- [EXTRACTED MATERIAL]:
——————
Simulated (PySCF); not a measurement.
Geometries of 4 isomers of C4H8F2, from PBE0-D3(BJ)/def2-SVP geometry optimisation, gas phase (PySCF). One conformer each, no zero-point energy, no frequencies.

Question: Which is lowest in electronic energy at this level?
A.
——————

- [ASSIGNMENT]: Each record is to be repeated word for word, with none skipped.

- [REPLY]:
Simulated (PySCF); not a measurement.
Geometries of 4 isomers of C4H8F2, from PBE0-D3(BJ)/def2-SVP geometry optimisation, gas phase (PySCF). One conformer each, no zero-point energy, no frequencies.

Question: Which is lowest in electronic energy at this level?
A.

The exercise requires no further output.